Transcribe the records that follow, keeping every word as it stands.

**** Information

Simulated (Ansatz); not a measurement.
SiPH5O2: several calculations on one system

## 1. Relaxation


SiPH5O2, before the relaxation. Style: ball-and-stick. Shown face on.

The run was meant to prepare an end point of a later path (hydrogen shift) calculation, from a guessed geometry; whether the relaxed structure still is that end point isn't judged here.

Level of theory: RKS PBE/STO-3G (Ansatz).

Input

********

*Solution*
Simulated (Ansatz); not a measurement.
SiPH5O2: several calculations on one system

## 1. Relaxation


SiPH5O2, before the relaxation. Style: ball-and-stick. Shown face on.

The run was meant to prepare an end point of a later path (hydrogen shift) calculation, from a guessed geometry; whether the relaxed structure still is that end point isn't judged here.

Level of theory: RKS PBE/STO-3G (Ansatz).

Input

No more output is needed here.